Input data Start Marker
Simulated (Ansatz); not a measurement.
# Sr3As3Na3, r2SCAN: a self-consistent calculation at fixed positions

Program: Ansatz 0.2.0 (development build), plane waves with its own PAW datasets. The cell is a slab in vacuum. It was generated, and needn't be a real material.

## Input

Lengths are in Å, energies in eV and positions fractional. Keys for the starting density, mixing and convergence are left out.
Input data End Marker

_Action item_. An exact transcription of all the records is required.

_Answer section_.
Simulated (Ansatz); not a measurement.
# Sr3As3Na3, r2SCAN: a self-consistent calculation at fixed positions

Program: Ansatz 0.2.0 (development build), plane waves with its own PAW datasets. The cell is a slab in vacuum. It was generated, and needn't be a real material.

## Input

Lengths are in Å, energies in eV and positions fractional. Keys for the starting density, mixing and convergence are left out.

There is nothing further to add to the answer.